Entries shown
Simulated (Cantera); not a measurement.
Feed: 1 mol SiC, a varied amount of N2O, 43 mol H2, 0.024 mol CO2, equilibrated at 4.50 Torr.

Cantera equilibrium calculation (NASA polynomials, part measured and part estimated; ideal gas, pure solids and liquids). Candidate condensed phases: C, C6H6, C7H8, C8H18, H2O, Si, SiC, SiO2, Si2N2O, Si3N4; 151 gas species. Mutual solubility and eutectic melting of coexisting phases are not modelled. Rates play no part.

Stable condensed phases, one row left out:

Exercise
Going back to the entries above, set down exactly the lines that begin at the one with "Feed: 1 mol" and end at the one with "Cantera equilibrium calculation", both included, and nothing else.

Exercise solution
Feed: 1 mol SiC, a varied amount of N2O, 43 mol H2, 0.024 mol CO2, equilibrated at 4.50 Torr.

Cantera equilibrium calculation (NASA polynomials, part measured and part estimated; ideal gas, pure solids and liquids). Candidate condensed phases: C, C6H6, C7H8, C8H18, H2O, Si, SiC, SiO2, Si2N2O, Si3N4; 151 gas species. Mutual solubility and eutectic melting of coexisting phases are not modelled. Rates play no part.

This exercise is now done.